━━━━━━━━━━━━━━━━━━━━

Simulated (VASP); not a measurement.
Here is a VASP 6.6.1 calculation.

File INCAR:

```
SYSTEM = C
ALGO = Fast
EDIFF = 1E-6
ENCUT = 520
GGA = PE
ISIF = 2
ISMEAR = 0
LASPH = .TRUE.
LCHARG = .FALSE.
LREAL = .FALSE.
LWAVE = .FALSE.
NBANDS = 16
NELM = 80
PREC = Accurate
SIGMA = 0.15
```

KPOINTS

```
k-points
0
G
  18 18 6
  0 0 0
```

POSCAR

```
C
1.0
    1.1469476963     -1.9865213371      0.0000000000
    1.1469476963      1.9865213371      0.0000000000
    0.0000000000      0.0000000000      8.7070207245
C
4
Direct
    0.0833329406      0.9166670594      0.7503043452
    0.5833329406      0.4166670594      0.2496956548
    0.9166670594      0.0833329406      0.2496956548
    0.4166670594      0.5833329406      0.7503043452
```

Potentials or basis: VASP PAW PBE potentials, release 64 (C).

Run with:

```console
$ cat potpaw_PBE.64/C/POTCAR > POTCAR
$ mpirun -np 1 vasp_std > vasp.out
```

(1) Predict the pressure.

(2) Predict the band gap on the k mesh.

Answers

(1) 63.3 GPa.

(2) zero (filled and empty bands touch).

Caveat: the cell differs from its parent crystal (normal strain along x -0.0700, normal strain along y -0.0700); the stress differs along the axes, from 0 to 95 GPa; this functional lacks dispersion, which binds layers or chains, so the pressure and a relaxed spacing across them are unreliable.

━━━━━━━━━━━━━━━━━━━━

Transcribe the whole listing with every word preserved.

Simulated (VASP); not a measurement.
Here is a VASP 6.6.1 calculation.

File INCAR:

```
SYSTEM = C
ALGO = Fast
EDIFF = 1E-6
ENCUT = 520
GGA = PE
ISIF = 2
ISMEAR = 0
LASPH = .TRUE.
LCHARG = .FALSE.
LREAL = .FALSE.
LWAVE = .FALSE.
NBANDS = 16
NELM = 80
PREC = Accurate
SIGMA = 0.15
```

KPOINTS

```
k-points
0
G
  18 18 6
  0 0 0
```

POSCAR

```
C
1.0
    1.1469476963     -1.9865213371      0.0000000000
    1.1469476963      1.9865213371      0.0000000000
    0.0000000000      0.0000000000      8.7070207245
C
4
Direct
    0.0833329406      0.9166670594      0.7503043452
    0.5833329406      0.4166670594      0.2496956548
    0.9166670594      0.0833329406      0.2496956548
    0.4166670594      0.5833329406      0.7503043452
```

Potentials or basis: VASP PAW PBE potentials, release 64 (C).

Run with:

```console
$ cat potpaw_PBE.64/C/POTCAR > POTCAR
$ mpirun -np 1 vasp_std > vasp.out
```

(1) Predict the pressure.

(2) Predict the band gap on the k mesh.

Answers

(1) 63.3 GPa.

(2) zero (filled and empty bands touch).

Caveat: the cell differs from its parent crystal (normal strain along x -0.0700, normal strain along y -0.0700); the stress differs along the axes, from 0 to 95 GPa; this functional lacks dispersion, which binds layers or chains, so the pressure and a relaxed spacing across them are unreliable.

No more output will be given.